EXCERPTED DATA:
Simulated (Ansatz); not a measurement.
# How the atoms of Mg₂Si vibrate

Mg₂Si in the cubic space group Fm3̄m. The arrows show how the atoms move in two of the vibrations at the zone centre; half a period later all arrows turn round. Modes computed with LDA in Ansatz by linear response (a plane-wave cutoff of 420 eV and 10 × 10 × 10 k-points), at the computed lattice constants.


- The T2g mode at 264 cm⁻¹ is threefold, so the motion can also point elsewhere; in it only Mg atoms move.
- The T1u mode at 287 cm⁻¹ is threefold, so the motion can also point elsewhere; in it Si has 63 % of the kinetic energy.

REQUIRED ACTION:
From the top of the material above, print every line exactly, ending with the line that holds "- The T2g mode".

TASK RESPONSE:
Simulated (Ansatz); not a measurement.
# How the atoms of Mg₂Si vibrate

Mg₂Si in the cubic space group Fm3̄m. The arrows show how the atoms move in two of the vibrations at the zone centre; half a period later all arrows turn round. Modes computed with LDA in Ansatz by linear response (a plane-wave cutoff of 420 eV and 10 × 10 × 10 k-points), at the computed lattice constants.


- The T2g mode at 264 cm⁻¹ is threefold, so the motion can also point elsewhere; in it only Mg atoms move.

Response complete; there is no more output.